*** DATASET EXTRACT Section Begins ***
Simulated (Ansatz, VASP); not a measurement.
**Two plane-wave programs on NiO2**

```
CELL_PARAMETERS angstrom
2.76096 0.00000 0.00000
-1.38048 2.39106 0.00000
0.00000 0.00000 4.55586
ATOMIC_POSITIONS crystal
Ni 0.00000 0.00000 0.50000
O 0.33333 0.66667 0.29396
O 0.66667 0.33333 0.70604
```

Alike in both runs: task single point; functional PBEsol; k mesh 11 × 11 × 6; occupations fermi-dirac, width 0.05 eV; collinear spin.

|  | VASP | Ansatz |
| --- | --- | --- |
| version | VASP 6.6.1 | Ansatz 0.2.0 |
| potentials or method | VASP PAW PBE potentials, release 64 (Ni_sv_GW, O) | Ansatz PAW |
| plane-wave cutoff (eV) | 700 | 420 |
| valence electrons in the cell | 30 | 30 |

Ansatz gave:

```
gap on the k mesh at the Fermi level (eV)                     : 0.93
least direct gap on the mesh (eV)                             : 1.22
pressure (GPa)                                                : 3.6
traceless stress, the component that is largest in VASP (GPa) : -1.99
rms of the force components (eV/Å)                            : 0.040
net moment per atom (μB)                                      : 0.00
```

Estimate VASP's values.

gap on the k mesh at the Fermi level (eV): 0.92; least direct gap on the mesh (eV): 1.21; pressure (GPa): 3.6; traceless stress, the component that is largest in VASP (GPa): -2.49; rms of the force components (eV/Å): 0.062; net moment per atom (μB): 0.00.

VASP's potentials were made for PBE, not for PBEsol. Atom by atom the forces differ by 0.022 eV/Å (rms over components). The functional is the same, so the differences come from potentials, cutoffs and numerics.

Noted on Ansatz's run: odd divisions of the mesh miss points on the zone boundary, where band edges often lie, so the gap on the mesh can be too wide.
*** DATASET EXTRACT Section Ends ***

* _TASK ITEM_:
Please reproduce exactly the lines in the listing above from the one containing "Estimate VASP's values." through the one containing "gap on the k mesh at the Fermi level (eV): 0.92;", both included, and nothing more.

* _EXERCISE OUTPUT_:
Estimate VASP's values.

gap on the k mesh at the Fermi level (eV): 0.92; least direct gap on the mesh (eV): 1.21; pressure (GPa): 3.6; traceless stress, the component that is largest in VASP (GPa): -2.49; rms of the force components (eV/Å): 0.062; net moment per atom (μB): 0.00.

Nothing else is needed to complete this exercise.